Exercise: What the task needs is every record repeated exactly, nothing more.

Provided records:
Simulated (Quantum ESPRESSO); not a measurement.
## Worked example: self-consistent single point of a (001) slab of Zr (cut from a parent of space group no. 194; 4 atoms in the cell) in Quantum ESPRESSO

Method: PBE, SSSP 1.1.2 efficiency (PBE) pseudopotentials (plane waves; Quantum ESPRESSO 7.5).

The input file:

Answer area:
Simulated (Quantum ESPRESSO); not a measurement.
## Worked example: self-consistent single point of a (001) slab of Zr (cut from a parent of space group no. 194; 4 atoms in the cell) in Quantum ESPRESSO

Method: PBE, SSSP 1.1.2 efficiency (PBE) pseudopotentials (plane waves; Quantum ESPRESSO 7.5).

The input file:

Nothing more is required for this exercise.